## TASK ITEM:
Your task is to repeat the entries exactly from their first line through the line with "## 1. The cell of the first run", and to stop there.

** SOURCE INFORMATION follows **
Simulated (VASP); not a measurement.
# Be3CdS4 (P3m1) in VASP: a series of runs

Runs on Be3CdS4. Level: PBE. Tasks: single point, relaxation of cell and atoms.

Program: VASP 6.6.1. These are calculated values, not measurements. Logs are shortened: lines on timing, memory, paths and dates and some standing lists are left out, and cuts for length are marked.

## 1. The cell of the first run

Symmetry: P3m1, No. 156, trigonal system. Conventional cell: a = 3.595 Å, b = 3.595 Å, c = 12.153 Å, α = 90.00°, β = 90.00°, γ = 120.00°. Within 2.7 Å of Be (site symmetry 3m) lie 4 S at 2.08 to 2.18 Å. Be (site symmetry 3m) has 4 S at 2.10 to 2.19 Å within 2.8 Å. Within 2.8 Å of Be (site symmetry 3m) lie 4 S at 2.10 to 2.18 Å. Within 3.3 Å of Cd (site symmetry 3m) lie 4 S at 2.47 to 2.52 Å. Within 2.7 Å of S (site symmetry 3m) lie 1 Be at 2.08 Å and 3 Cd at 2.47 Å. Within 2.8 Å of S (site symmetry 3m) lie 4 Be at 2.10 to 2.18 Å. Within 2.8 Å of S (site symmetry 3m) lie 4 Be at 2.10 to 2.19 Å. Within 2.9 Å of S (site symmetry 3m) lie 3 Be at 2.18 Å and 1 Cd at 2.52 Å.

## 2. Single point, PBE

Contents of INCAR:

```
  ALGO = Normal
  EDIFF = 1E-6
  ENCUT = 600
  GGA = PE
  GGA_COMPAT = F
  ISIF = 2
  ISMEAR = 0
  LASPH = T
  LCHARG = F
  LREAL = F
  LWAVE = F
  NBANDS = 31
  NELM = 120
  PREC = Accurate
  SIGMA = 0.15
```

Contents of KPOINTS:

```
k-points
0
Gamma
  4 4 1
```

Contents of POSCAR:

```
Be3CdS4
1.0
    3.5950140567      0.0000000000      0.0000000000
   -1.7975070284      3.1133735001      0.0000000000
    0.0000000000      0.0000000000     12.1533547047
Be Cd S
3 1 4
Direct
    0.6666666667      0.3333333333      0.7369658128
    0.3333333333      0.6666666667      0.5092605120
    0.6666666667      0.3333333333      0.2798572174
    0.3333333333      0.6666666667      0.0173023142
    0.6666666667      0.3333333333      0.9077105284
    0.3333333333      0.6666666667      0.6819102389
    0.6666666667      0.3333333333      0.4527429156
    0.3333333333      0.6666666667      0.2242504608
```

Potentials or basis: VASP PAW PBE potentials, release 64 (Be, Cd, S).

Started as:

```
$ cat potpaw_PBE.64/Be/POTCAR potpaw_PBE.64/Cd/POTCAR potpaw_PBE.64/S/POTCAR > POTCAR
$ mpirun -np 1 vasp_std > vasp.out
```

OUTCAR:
** End of SOURCE INFORMATION **

## ANSWER SPACE:
Simulated (VASP); not a measurement.
# Be3CdS4 (P3m1) in VASP: a series of runs

Runs on Be3CdS4. Level: PBE. Tasks: single point, relaxation of cell and atoms.

Program: VASP 6.6.1. These are calculated values, not measurements. Logs are shortened: lines on timing, memory, paths and dates and some standing lists are left out, and cuts for length are marked.

## 1. The cell of the first run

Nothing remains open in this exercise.